═══

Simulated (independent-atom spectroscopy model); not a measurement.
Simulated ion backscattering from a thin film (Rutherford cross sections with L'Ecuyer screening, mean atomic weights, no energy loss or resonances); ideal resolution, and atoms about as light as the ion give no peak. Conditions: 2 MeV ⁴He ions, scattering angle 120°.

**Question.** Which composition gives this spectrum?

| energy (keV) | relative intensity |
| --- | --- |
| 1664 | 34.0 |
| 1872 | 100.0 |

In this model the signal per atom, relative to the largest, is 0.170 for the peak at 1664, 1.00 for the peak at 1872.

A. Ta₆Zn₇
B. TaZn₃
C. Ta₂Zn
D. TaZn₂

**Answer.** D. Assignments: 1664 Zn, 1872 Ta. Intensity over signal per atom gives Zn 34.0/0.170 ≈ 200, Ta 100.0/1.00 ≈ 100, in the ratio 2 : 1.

═══

ASSIGNED TASK – For every record above, print an exact copy.

TASK OUTPUT –
Simulated (independent-atom spectroscopy model); not a measurement.
Simulated ion backscattering from a thin film (Rutherford cross sections with L'Ecuyer screening, mean atomic weights, no energy loss or resonances); ideal resolution, and atoms about as light as the ion give no peak. Conditions: 2 MeV ⁴He ions, scattering angle 120°.

**Question.** Which composition gives this spectrum?

| energy (keV) | relative intensity |
| --- | --- |
| 1664 | 34.0 |
| 1872 | 100.0 |

In this model the signal per atom, relative to the largest, is 0.170 for the peak at 1664, 1.00 for the peak at 1872.

A. Ta₆Zn₇
B. TaZn₃
C. Ta₂Zn
D. TaZn₂

**Answer.** D. Assignments: 1664 Zn, 1872 Ta. Intensity over signal per atom gives Zn 34.0/0.170 ≈ 200, Ta 100.0/1.00 ≈ 100, in the ratio 2 : 1.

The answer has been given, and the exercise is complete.